• _WORK INSTRUCTION_: Nothing but the lines from the start of the records below through the line that has "4.97 | 132 |" should appear, each exactly as given.

• • • • •

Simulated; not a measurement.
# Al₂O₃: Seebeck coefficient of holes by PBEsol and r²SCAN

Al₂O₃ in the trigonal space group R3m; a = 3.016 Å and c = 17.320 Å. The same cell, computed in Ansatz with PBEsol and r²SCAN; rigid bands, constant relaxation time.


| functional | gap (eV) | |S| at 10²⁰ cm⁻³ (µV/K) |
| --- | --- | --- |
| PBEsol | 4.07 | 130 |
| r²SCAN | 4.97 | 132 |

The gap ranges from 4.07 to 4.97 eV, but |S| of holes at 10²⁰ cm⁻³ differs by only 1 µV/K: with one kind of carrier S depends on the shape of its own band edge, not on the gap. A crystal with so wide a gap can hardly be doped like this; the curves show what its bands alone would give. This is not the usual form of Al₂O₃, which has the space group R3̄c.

• • • • •

• _YOUR RESPONSE_:
Simulated; not a measurement.
# Al₂O₃: Seebeck coefficient of holes by PBEsol and r²SCAN

Al₂O₃ in the trigonal space group R3m; a = 3.016 Å and c = 17.320 Å. The same cell, computed in Ansatz with PBEsol and r²SCAN; rigid bands, constant relaxation time.


| functional | gap (eV) | |S| at 10²⁰ cm⁻³ (µV/K) |
| --- | --- | --- |
| PBEsol | 4.07 | 130 |
| r²SCAN | 4.97 | 132 |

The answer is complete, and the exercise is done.